- **ASSIGNED TASK**: Beginning with the first line below, please restate each line exactly, down to and including the line containing "# P2Te6, r2SCAN: a".

== GIVEN RECORDS

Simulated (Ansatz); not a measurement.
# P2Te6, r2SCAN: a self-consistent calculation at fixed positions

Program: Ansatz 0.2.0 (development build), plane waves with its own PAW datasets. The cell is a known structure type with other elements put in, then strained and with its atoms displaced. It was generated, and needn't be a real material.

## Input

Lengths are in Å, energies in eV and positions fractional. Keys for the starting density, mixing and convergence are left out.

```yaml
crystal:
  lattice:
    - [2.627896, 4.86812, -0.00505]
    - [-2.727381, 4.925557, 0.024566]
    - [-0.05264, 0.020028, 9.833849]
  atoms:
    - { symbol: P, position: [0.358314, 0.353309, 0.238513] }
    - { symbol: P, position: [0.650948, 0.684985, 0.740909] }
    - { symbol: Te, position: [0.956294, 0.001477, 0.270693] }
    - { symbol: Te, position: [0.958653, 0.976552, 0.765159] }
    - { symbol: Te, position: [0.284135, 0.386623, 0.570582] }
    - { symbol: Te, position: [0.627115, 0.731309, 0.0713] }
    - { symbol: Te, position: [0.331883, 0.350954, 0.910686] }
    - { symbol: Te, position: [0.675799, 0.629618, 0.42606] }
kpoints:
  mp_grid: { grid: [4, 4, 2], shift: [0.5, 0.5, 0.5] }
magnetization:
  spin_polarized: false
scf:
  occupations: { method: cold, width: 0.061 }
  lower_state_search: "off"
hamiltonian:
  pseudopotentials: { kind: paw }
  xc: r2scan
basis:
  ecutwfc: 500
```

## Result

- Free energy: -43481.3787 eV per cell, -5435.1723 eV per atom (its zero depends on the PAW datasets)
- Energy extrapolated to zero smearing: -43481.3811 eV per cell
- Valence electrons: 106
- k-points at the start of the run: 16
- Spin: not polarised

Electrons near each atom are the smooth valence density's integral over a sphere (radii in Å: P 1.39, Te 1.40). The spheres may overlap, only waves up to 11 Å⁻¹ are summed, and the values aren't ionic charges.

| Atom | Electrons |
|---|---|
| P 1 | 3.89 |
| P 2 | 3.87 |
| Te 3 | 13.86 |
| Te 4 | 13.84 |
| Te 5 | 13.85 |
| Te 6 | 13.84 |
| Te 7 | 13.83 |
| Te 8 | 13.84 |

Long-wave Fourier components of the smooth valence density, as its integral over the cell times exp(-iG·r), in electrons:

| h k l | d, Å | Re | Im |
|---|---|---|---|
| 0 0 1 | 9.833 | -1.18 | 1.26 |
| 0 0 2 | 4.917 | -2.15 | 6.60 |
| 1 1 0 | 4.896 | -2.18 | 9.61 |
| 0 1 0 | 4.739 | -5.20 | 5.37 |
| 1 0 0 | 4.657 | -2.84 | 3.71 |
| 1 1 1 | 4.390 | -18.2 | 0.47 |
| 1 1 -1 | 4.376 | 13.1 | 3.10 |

====

- **EXERCISE SOLUTION**:
Simulated (Ansatz); not a measurement.
# P2Te6, r2SCAN: a self-consistent calculation at fixed positions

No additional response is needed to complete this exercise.